________________________

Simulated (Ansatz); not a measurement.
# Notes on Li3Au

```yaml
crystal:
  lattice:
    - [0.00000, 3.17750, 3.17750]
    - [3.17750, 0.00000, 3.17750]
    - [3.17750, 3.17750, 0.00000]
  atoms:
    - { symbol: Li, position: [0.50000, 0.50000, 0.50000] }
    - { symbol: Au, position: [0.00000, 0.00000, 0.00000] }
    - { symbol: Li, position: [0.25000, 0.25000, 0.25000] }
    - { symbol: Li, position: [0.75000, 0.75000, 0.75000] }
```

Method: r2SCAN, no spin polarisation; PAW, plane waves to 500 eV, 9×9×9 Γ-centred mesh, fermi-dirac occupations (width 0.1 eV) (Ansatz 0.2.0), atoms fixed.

________________________

REQUIRED ACTION » Print out all the entries above exactly.

WRITTEN REPLY »
Simulated (Ansatz); not a measurement.
# Notes on Li3Au

```yaml
crystal:
  lattice:
    - [0.00000, 3.17750, 3.17750]
    - [3.17750, 0.00000, 3.17750]
    - [3.17750, 3.17750, 0.00000]
  atoms:
    - { symbol: Li, position: [0.50000, 0.50000, 0.50000] }
    - { symbol: Au, position: [0.00000, 0.00000, 0.00000] }
    - { symbol: Li, position: [0.25000, 0.25000, 0.25000] }
    - { symbol: Li, position: [0.75000, 0.75000, 0.75000] }
```

Method: r2SCAN, no spin polarisation; PAW, plane waves to 500 eV, 9×9×9 Γ-centred mesh, fermi-dirac occupations (width 0.1 eV) (Ansatz 0.2.0), atoms fixed.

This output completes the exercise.